[Entries shown]:
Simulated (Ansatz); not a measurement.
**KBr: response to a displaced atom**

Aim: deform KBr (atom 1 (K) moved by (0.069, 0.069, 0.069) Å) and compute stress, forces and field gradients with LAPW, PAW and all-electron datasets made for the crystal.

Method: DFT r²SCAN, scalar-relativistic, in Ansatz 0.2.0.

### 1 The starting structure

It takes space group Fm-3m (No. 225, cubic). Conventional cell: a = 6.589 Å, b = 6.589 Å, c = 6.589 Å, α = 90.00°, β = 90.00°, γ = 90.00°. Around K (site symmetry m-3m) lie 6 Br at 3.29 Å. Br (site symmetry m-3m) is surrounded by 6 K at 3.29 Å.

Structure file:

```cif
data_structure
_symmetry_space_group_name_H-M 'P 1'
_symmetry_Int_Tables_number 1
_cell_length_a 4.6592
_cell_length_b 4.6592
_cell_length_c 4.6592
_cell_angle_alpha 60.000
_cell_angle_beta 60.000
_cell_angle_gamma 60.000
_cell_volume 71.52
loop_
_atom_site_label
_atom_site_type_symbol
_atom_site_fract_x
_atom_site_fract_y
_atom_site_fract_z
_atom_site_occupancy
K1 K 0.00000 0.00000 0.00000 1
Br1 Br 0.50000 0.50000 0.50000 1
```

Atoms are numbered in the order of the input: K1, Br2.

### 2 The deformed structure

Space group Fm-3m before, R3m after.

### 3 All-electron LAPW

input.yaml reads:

[Work instruction]:
Only the lines from the opening of the material through the line with "### 1 The starting structure" should be echoed, exactly as written.

[Written reply]:
Simulated (Ansatz); not a measurement.
**KBr: response to a displaced atom**

Aim: deform KBr (atom 1 (K) moved by (0.069, 0.069, 0.069) Å) and compute stress, forces and field gradients with LAPW, PAW and all-electron datasets made for the crystal.

Method: DFT r²SCAN, scalar-relativistic, in Ansatz 0.2.0.

### 1 The starting structure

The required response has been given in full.